_Required action_.
Using the listing below, retype exactly the lines starting at the one with "(-0.321, 0.547, -1.248)" and ending at the one with "Ansatz 0.2.0; basis: as", and include both.

[Start of section]

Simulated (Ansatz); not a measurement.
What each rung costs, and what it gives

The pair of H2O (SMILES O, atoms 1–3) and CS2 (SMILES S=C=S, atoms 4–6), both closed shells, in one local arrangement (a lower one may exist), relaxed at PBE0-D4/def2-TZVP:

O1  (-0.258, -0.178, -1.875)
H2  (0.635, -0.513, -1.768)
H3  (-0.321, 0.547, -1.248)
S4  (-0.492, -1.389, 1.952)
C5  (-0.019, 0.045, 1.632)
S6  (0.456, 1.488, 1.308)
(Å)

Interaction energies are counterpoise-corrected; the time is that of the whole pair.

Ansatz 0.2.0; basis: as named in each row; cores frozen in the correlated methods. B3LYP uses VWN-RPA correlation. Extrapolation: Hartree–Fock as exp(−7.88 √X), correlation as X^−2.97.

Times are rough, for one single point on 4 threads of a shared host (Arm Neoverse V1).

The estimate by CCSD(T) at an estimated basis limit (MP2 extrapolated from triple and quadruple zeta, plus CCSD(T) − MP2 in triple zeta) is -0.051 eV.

[End of section]

_Response box_.
H3  (-0.321, 0.547, -1.248)
S4  (-0.492, -1.389, 1.952)
C5  (-0.019, 0.045, 1.632)
S6  (0.456, 1.488, 1.308)
(Å)

Interaction energies are counterpoise-corrected; the time is that of the whole pair.

Ansatz 0.2.0; basis: as named in each row; cores frozen in the correlated methods. B3LYP uses VWN-RPA correlation. Extrapolation: Hartree–Fock as exp(−7.88 √X), correlation as X^−2.97.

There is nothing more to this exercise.